▶ **PROVIDED MATERIAL**
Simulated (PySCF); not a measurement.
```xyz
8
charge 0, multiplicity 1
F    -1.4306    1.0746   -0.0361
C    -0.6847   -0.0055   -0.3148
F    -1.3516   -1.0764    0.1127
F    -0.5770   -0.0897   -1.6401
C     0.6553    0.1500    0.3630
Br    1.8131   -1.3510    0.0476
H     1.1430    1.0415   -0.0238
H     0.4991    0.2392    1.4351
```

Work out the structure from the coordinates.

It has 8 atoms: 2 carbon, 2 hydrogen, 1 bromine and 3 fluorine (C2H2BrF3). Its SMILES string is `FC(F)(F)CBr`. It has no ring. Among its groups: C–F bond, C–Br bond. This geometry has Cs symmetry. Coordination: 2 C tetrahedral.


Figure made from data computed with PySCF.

▶ **ASSIGNMENT**
Everything from the line with "Work out the structure from the coordinates." through the line with "It has 8 atoms: 2" in the listing above must be retyped exactly, with nothing added.

▶ **WRITTEN ANSWER**
Work out the structure from the coordinates.

It has 8 atoms: 2 carbon, 2 hydrogen, 1 bromine and 3 fluorine (C2H2BrF3). Its SMILES string is `FC(F)(F)CBr`. It has no ring. Among its groups: C–F bond, C–Br bond. This geometry has Cs symmetry. Coordination: 2 C tetrahedral.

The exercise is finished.